(Extracted records)
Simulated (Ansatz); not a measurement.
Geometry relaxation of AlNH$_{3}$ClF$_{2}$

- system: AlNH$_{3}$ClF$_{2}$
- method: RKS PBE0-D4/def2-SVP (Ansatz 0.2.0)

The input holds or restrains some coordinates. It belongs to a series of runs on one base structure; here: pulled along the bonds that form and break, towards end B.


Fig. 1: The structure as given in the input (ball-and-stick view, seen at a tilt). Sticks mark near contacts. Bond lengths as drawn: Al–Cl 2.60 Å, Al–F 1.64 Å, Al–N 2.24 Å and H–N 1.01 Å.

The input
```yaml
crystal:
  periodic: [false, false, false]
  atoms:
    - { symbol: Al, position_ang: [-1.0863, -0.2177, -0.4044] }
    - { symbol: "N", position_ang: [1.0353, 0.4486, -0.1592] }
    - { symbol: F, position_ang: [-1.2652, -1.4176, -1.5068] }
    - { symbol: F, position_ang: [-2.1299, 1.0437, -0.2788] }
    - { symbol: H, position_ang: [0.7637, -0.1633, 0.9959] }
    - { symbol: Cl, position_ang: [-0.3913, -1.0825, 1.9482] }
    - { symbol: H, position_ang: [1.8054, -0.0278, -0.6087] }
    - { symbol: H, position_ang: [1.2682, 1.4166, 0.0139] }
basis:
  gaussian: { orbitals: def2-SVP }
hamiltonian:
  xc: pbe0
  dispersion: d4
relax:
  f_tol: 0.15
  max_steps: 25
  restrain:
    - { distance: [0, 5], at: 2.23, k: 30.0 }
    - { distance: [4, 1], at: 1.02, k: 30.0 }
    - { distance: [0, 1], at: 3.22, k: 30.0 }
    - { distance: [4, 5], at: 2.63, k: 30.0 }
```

(Work request) Line by line, repeat the material precisely.

(Written answer)
Simulated (Ansatz); not a measurement.
Geometry relaxation of AlNH$_{3}$ClF$_{2}$

- system: AlNH$_{3}$ClF$_{2}$
- method: RKS PBE0-D4/def2-SVP (Ansatz 0.2.0)

The input holds or restrains some coordinates. It belongs to a series of runs on one base structure; here: pulled along the bonds that form and break, towards end B.


Fig. 1: The structure as given in the input (ball-and-stick view, seen at a tilt). Sticks mark near contacts. Bond lengths as drawn: Al–Cl 2.60 Å, Al–F 1.64 Å, Al–N 2.24 Å and H–N 1.01 Å.

The input
```yaml
crystal:
  periodic: [false, false, false]
  atoms:
    - { symbol: Al, position_ang: [-1.0863, -0.2177, -0.4044] }
    - { symbol: "N", position_ang: [1.0353, 0.4486, -0.1592] }
    - { symbol: F, position_ang: [-1.2652, -1.4176, -1.5068] }
    - { symbol: F, position_ang: [-2.1299, 1.0437, -0.2788] }
    - { symbol: H, position_ang: [0.7637, -0.1633, 0.9959] }
    - { symbol: Cl, position_ang: [-0.3913, -1.0825, 1.9482] }
    - { symbol: H, position_ang: [1.8054, -0.0278, -0.6087] }
    - { symbol: H, position_ang: [1.2682, 1.4166, 0.0139] }
basis:
  gaussian: { orbitals: def2-SVP }
hamiltonian:
  xc: pbe0
  dispersion: d4
relax:
  f_tol: 0.15
  max_steps: 25
  restrain:
    - { distance: [0, 5], at: 2.23, k: 30.0 }
    - { distance: [4, 1], at: 1.02, k: 30.0 }
    - { distance: [0, 1], at: 3.22, k: 30.0 }
    - { distance: [4, 5], at: 2.63, k: 30.0 }
```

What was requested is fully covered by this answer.